=====

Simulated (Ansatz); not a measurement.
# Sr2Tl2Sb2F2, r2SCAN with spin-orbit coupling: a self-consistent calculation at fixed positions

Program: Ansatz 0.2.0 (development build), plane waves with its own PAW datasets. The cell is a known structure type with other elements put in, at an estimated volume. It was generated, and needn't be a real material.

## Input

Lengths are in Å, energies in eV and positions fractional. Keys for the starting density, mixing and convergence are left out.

=====

**WORK INSTRUCTION:** Reproduce only this range: the first line of the data above through the line with "# Sr2Tl2Sb2F2, r2SCAN", both included, exactly as written.

**REPLY:**
Simulated (Ansatz); not a measurement.
# Sr2Tl2Sb2F2, r2SCAN with spin-orbit coupling: a self-consistent calculation at fixed positions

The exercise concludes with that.